WORK ITEM: The records that follow must be printed exactly as they are.

DATA RECORDS:
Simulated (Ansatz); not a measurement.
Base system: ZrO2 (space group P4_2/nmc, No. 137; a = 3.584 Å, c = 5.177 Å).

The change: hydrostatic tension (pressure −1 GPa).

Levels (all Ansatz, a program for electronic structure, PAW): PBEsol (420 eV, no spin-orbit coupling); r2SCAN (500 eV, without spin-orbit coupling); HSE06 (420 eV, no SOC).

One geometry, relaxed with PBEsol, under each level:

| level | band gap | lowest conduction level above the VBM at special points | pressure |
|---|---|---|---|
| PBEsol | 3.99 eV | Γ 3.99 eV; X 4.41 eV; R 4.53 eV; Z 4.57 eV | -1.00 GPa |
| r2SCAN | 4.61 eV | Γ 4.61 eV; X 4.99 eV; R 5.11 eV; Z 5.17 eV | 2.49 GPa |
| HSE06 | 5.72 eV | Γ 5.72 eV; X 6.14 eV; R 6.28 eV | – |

EXERCISE ANSWER:
Simulated (Ansatz); not a measurement.
Base system: ZrO2 (space group P4_2/nmc, No. 137; a = 3.584 Å, c = 5.177 Å).

The change: hydrostatic tension (pressure −1 GPa).

Levels (all Ansatz, a program for electronic structure, PAW): PBEsol (420 eV, no spin-orbit coupling); r2SCAN (500 eV, without spin-orbit coupling); HSE06 (420 eV, no SOC).

One geometry, relaxed with PBEsol, under each level:

| level | band gap | lowest conduction level above the VBM at special points | pressure |
|---|---|---|---|
| PBEsol | 3.99 eV | Γ 3.99 eV; X 4.41 eV; R 4.53 eV; Z 4.57 eV | -1.00 GPa |
| r2SCAN | 4.61 eV | Γ 4.61 eV; X 4.99 eV; R 5.11 eV; Z 5.17 eV | 2.49 GPa |
| HSE06 | 5.72 eV | Γ 5.72 eV; X 6.14 eV; R 6.28 eV | – |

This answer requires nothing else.